Dataset content
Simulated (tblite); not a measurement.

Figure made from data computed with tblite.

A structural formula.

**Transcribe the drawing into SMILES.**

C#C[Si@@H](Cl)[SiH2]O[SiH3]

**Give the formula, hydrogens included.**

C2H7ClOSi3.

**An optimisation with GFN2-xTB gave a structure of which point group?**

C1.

Activity
What is needed is an exact copy of all the records above.

Exercise response
Simulated (tblite); not a measurement.

Figure made from data computed with tblite.

A structural formula.

**Transcribe the drawing into SMILES.**

C#C[Si@@H](Cl)[SiH2]O[SiH3]

**Give the formula, hydrogens included.**

C2H7ClOSi3.

**An optimisation with GFN2-xTB gave a structure of which point group?**

C1.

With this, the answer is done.